WORK ORDER: Reproduce the whole listing, character for character.

--- START ---
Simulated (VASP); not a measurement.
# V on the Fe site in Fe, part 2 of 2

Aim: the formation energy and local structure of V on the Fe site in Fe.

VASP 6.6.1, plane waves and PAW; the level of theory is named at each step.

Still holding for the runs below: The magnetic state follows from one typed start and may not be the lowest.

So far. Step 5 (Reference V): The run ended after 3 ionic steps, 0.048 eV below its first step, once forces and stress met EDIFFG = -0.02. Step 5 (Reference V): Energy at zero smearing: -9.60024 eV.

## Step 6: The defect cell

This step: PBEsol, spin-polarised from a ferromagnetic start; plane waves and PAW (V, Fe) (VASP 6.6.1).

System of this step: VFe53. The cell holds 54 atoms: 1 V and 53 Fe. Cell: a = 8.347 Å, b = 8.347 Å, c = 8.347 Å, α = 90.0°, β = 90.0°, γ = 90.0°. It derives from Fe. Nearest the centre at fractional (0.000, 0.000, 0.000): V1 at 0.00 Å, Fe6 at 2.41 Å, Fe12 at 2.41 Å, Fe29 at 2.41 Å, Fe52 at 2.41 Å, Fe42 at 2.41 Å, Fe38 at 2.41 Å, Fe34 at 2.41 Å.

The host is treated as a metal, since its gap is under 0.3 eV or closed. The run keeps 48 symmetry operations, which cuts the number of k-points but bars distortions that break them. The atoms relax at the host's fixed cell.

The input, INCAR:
--- END ---

ANSWER SECTION:
Simulated (VASP); not a measurement.
# V on the Fe site in Fe, part 2 of 2

Aim: the formation energy and local structure of V on the Fe site in Fe.

VASP 6.6.1, plane waves and PAW; the level of theory is named at each step.

Still holding for the runs below: The magnetic state follows from one typed start and may not be the lowest.

So far. Step 5 (Reference V): The run ended after 3 ionic steps, 0.048 eV below its first step, once forces and stress met EDIFFG = -0.02. Step 5 (Reference V): Energy at zero smearing: -9.60024 eV.

## Step 6: The defect cell

This step: PBEsol, spin-polarised from a ferromagnetic start; plane waves and PAW (V, Fe) (VASP 6.6.1).

System of this step: VFe53. The cell holds 54 atoms: 1 V and 53 Fe. Cell: a = 8.347 Å, b = 8.347 Å, c = 8.347 Å, α = 90.0°, β = 90.0°, γ = 90.0°. It derives from Fe. Nearest the centre at fractional (0.000, 0.000, 0.000): V1 at 0.00 Å, Fe6 at 2.41 Å, Fe12 at 2.41 Å, Fe29 at 2.41 Å, Fe52 at 2.41 Å, Fe42 at 2.41 Å, Fe38 at 2.41 Å, Fe34 at 2.41 Å.

The host is treated as a metal, since its gap is under 0.3 eV or closed. The run keeps 48 symmetry operations, which cuts the number of k-points but bars distortions that break them. The atoms relax at the host's fixed cell.

The input, INCAR:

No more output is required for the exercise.